[PROVIDED MATERIAL]
=== Section Start ===

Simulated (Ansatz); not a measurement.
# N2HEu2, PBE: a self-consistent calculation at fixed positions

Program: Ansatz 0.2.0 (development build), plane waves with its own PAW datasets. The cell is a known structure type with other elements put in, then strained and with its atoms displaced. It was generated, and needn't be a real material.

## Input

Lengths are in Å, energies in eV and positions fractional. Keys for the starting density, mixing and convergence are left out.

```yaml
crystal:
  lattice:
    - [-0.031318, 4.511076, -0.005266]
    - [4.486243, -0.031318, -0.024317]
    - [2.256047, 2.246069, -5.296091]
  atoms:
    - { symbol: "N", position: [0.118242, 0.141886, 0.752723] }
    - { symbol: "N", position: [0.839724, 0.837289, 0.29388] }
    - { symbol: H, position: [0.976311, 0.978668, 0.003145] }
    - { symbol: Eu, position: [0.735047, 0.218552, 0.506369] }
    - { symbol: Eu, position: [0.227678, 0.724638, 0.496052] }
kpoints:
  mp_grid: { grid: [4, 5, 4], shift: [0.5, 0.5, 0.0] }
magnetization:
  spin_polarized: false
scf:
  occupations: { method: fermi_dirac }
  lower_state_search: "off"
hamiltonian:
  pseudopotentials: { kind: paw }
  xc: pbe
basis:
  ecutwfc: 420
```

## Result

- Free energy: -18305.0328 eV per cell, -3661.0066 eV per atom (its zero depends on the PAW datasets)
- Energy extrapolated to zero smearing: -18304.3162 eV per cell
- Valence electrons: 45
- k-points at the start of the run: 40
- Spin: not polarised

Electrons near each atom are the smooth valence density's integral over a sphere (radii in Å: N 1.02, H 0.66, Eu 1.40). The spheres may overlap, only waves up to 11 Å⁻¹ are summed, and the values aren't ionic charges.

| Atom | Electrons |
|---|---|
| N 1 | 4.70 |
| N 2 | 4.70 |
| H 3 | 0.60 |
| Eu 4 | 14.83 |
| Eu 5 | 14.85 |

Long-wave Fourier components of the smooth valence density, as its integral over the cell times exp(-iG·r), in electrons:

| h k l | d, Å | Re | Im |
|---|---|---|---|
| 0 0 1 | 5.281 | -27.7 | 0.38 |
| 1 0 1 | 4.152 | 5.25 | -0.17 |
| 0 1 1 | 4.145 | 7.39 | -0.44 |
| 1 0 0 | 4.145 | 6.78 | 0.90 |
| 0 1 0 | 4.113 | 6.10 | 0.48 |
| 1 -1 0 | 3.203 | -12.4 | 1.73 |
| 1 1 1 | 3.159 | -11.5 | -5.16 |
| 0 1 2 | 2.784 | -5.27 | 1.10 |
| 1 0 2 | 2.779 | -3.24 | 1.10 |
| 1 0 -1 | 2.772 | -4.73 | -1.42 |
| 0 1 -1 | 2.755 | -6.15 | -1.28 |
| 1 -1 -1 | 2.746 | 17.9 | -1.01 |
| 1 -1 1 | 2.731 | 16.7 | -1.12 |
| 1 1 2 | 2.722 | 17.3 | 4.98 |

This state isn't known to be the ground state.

=== Section End ===

[WORK REQUEST] Take the lines above from the one containing "- Valence electrons: 45" to the one containing "16.7 | -1.12 |" and retype them exactly, both ends included, with nothing added.

[EXERCISE OUTPUT]
- Valence electrons: 45
- k-points at the start of the run: 40
- Spin: not polarised

Electrons near each atom are the smooth valence density's integral over a sphere (radii in Å: N 1.02, H 0.66, Eu 1.40). The spheres may overlap, only waves up to 11 Å⁻¹ are summed, and the values aren't ionic charges.

| Atom | Electrons |
|---|---|
| N 1 | 4.70 |
| N 2 | 4.70 |
| H 3 | 0.60 |
| Eu 4 | 14.83 |
| Eu 5 | 14.85 |

Long-wave Fourier components of the smooth valence density, as its integral over the cell times exp(-iG·r), in electrons:

| h k l | d, Å | Re | Im |
|---|---|---|---|
| 0 0 1 | 5.281 | -27.7 | 0.38 |
| 1 0 1 | 4.152 | 5.25 | -0.17 |
| 0 1 1 | 4.145 | 7.39 | -0.44 |
| 1 0 0 | 4.145 | 6.78 | 0.90 |
| 0 1 0 | 4.113 | 6.10 | 0.48 |
| 1 -1 0 | 3.203 | -12.4 | 1.73 |
| 1 1 1 | 3.159 | -11.5 | -5.16 |
| 0 1 2 | 2.784 | -5.27 | 1.10 |
| 1 0 2 | 2.779 | -3.24 | 1.10 |
| 1 0 -1 | 2.772 | -4.73 | -1.42 |
| 0 1 -1 | 2.755 | -6.15 | -1.28 |
| 1 -1 -1 | 2.746 | 17.9 | -1.01 |
| 1 -1 1 | 2.731 | 16.7 | -1.12 |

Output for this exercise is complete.